Material provided:
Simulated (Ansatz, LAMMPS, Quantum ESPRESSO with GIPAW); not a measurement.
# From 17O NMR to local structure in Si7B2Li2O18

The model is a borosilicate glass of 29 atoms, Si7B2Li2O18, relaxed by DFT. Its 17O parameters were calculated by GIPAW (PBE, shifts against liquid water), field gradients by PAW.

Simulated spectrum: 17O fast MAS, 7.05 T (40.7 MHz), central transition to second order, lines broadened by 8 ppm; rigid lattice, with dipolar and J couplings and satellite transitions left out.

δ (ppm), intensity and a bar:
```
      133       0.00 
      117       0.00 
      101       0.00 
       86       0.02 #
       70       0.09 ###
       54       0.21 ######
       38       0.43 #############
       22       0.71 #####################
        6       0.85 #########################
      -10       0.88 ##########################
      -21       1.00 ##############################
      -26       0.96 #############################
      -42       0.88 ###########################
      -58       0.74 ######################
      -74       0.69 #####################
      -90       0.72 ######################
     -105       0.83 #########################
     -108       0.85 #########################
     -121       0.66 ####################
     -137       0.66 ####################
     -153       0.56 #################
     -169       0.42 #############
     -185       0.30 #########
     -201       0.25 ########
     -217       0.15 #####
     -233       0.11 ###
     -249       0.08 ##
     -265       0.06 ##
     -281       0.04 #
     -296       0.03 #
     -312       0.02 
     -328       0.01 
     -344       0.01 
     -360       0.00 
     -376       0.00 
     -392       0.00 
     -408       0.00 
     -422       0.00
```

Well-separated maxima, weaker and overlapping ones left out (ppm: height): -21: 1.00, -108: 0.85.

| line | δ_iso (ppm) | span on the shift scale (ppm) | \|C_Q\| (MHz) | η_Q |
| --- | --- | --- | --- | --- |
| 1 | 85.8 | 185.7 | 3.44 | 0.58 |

Requirement:
Which lines should be output? Exactly those from the first line of the data through the line containing "The model is", inclusive.

Task answer:
Simulated (Ansatz, LAMMPS, Quantum ESPRESSO with GIPAW); not a measurement.
# From 17O NMR to local structure in Si7B2Li2O18

The model is a borosilicate glass of 29 atoms, Si7B2Li2O18, relaxed by DFT. Its 17O parameters were calculated by GIPAW (PBE, shifts against liquid water), field gradients by PAW.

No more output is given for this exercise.